*Task item*. The first line of the data below and every line after it, through the one with "All numbers below", must be transcribed without change.

(Study material Opens)

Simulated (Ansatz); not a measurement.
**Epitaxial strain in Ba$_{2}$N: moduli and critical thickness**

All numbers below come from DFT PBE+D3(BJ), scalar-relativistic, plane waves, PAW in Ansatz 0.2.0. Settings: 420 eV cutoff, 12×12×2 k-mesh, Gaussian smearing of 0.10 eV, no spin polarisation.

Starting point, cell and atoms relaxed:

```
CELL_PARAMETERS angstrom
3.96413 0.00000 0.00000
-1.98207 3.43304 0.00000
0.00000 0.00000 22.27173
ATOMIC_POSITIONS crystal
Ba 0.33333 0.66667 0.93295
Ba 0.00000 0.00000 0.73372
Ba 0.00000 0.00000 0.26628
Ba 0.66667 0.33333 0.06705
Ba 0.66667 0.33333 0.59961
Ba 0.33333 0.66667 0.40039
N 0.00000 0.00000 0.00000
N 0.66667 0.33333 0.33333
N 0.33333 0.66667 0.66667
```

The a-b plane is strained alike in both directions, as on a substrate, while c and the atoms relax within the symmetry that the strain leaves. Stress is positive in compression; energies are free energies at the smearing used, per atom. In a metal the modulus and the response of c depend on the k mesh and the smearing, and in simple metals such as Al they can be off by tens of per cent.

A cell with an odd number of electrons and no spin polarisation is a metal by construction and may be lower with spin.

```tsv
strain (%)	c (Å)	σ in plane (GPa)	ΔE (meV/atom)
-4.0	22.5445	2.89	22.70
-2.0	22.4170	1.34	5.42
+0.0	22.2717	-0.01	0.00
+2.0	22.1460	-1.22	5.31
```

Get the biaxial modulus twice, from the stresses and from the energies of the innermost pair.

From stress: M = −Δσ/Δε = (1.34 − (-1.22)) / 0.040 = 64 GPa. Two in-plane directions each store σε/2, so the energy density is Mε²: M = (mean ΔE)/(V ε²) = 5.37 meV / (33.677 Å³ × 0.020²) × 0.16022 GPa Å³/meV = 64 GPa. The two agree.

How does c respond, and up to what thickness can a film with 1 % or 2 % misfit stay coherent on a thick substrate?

(Study material Closes)

*Answer space*.
Simulated (Ansatz); not a measurement.
**Epitaxial strain in Ba$_{2}$N: moduli and critical thickness**

All numbers below come from DFT PBE+D3(BJ), scalar-relativistic, plane waves, PAW in Ansatz 0.2.0. Settings: 420 eV cutoff, 12×12×2 k-mesh, Gaussian smearing of 0.10 eV, no spin polarisation.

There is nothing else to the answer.